▸ Work request
Set down, character for character, everything in the records below from the line holding "H1–H2 single; Se3–H4 single; Se3–H5 single." down to the line holding "structure as SMILES.", and no other line.

▸ Extracted entries
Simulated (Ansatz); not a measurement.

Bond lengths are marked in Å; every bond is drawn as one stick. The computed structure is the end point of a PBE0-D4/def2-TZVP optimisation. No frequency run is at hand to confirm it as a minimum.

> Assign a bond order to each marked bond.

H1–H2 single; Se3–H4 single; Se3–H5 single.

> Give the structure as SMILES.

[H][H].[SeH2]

▸ Written response
H1–H2 single; Se3–H4 single; Se3–H5 single.

> Give the structure as SMILES.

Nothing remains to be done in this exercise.